*Provided material*.
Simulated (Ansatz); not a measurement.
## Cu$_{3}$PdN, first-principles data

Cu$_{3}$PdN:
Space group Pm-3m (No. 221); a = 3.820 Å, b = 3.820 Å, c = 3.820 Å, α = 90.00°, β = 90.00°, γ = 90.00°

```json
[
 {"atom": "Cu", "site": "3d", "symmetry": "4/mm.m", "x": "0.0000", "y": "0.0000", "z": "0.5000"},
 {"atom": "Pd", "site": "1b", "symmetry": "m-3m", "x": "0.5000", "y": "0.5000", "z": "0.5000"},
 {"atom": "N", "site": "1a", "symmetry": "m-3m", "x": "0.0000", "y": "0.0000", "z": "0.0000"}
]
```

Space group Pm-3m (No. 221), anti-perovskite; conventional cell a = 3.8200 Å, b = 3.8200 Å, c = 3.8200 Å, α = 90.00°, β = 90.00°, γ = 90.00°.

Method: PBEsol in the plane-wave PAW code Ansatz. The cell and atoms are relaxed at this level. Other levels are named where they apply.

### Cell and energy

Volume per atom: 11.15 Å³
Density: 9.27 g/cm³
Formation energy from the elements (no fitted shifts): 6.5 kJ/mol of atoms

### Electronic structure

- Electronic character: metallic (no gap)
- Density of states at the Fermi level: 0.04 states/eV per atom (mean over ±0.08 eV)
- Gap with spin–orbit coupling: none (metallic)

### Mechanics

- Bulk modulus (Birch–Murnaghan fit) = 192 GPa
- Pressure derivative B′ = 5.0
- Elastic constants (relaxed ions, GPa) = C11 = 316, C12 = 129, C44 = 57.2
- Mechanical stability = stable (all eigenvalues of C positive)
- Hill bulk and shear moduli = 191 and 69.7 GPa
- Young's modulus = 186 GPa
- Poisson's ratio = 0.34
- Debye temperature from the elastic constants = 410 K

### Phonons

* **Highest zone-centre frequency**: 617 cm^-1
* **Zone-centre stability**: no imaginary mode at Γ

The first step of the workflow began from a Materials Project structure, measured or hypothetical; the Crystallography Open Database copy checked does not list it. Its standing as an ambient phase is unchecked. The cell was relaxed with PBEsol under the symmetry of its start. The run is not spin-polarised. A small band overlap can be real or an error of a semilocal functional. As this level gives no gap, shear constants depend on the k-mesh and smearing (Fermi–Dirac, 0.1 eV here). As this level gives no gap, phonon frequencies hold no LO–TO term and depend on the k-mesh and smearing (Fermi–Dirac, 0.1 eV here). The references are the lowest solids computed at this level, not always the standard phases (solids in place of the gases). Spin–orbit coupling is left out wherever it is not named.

*Assignment*. Only the lines above starting with the one with "- Gap with spin–orbit" and going through the one with "- Young's modulus = 186 GPa" are to be copied, word for word and with both ends kept.

*Exercise answer*.
- Gap with spin–orbit coupling: none (metallic)

### Mechanics

- Bulk modulus (Birch–Murnaghan fit) = 192 GPa
- Pressure derivative B′ = 5.0
- Elastic constants (relaxed ions, GPa) = C11 = 316, C12 = 129, C44 = 57.2
- Mechanical stability = stable (all eigenvalues of C positive)
- Hill bulk and shear moduli = 191 and 69.7 GPa
- Young's modulus = 186 GPa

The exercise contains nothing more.